+++

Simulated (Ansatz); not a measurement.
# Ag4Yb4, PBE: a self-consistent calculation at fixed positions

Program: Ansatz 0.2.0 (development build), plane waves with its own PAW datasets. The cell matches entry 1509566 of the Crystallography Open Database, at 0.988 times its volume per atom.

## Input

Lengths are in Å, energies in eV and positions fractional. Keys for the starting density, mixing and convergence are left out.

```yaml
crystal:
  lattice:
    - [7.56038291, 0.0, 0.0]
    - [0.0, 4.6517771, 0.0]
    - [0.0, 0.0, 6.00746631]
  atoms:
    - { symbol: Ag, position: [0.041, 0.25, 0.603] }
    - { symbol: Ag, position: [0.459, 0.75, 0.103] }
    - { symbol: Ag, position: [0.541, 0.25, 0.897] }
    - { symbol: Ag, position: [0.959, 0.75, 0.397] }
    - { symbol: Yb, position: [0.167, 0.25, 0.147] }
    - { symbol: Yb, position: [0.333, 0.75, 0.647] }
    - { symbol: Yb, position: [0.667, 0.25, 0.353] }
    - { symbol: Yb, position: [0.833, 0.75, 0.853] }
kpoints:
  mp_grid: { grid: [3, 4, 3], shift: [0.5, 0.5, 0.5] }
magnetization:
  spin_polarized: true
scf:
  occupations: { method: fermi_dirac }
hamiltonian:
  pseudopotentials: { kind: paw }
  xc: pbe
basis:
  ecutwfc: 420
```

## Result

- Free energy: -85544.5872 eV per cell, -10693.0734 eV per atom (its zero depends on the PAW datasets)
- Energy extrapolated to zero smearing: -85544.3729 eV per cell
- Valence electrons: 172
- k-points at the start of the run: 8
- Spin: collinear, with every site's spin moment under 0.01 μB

+++

### ACTION ITEM
From the data above, return every line from the line that has "- Energy extrapolated" up to and including the line that has "- k-points at the start of the run: 8", exactly.

### RESPONSE AREA
- Energy extrapolated to zero smearing: -85544.3729 eV per cell
- Valence electrons: 172
- k-points at the start of the run: 8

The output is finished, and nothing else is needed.